Task item
Take the records below from their first line to the line with "Aim: compute the", and restate those lines word for word.

Entries shown
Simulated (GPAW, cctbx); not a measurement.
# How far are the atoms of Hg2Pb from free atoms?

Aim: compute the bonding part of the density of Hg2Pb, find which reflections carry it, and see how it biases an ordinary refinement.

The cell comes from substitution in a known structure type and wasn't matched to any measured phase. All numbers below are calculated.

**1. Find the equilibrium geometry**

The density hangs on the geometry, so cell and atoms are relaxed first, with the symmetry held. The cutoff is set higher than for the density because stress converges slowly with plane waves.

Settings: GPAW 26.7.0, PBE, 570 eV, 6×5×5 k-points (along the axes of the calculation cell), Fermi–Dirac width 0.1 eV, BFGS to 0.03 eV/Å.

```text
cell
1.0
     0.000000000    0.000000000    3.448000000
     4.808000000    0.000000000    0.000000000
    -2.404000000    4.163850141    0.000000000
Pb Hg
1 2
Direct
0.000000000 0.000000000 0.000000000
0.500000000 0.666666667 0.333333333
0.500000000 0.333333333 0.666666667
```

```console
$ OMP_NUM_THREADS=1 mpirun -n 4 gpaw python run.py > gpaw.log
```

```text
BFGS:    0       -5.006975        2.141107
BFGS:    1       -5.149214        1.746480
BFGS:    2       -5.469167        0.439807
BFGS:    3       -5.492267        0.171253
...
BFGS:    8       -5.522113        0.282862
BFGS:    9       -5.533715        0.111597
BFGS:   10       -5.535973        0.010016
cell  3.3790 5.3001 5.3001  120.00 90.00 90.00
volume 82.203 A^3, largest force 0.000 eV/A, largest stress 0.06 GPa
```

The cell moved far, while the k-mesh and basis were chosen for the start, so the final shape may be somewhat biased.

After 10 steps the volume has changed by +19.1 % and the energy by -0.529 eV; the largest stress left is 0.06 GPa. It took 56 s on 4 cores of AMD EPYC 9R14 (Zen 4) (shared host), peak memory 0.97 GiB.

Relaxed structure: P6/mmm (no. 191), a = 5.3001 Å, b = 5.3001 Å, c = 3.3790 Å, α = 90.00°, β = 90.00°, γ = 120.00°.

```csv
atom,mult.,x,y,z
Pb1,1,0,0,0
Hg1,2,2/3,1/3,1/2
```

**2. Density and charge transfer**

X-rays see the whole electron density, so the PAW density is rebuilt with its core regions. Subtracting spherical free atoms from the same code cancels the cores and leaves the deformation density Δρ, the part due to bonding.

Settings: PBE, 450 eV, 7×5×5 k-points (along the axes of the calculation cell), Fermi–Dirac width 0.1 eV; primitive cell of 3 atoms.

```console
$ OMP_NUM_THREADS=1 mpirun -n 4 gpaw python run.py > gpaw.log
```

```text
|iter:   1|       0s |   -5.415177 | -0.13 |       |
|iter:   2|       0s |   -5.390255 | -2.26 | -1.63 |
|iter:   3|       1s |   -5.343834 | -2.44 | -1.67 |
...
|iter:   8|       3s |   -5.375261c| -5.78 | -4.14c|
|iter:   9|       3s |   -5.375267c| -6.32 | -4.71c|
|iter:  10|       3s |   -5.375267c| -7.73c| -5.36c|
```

Response area
Simulated (GPAW, cctbx); not a measurement.
# How far are the atoms of Hg2Pb from free atoms?

Aim: compute the bonding part of the density of Hg2Pb, find which reflections carry it, and see how it biases an ordinary refinement.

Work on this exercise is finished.